**** Data excerpts ****

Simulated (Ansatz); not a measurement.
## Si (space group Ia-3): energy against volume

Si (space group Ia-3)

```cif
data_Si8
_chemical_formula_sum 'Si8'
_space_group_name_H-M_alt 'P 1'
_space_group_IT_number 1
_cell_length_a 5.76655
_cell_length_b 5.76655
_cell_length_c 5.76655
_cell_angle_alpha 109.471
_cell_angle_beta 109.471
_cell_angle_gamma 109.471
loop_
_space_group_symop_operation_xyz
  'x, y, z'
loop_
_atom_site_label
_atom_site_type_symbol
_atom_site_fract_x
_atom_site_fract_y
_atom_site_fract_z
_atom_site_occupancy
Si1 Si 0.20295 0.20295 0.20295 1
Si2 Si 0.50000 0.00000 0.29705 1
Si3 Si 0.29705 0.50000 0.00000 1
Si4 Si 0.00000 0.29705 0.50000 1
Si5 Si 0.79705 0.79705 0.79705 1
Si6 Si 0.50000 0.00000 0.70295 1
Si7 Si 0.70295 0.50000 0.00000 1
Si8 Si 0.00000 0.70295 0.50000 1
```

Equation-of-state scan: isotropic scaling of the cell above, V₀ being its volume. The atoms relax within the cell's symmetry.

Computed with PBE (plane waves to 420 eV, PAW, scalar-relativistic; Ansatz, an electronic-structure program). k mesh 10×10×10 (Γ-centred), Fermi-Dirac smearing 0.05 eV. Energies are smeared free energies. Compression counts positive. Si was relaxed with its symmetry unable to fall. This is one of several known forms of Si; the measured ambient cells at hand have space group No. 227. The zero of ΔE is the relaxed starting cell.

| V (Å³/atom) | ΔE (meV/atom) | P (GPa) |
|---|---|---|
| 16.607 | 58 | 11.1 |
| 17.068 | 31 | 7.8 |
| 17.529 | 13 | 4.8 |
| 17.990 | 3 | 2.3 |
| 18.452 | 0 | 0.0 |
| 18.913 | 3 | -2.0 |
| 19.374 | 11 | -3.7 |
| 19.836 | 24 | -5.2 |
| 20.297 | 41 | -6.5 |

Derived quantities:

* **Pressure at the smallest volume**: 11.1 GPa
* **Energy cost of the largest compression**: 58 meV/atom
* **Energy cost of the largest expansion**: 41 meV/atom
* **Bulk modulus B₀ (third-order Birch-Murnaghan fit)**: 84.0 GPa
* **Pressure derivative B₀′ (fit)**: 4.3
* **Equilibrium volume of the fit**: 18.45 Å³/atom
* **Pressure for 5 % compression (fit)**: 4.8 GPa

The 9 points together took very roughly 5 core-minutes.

****

## Required action
Your answer must be the lines above from the one containing "fit)**: 84.0 GPa" to the one containing "(fit)**: 4.8 GPa", both included, restated word for word.

## Answer box
* **Bulk modulus B₀ (third-order Birch-Murnaghan fit)**: 84.0 GPa
* **Pressure derivative B₀′ (fit)**: 4.3
* **Equilibrium volume of the fit**: 18.45 Å³/atom
* **Pressure for 5 % compression (fit)**: 4.8 GPa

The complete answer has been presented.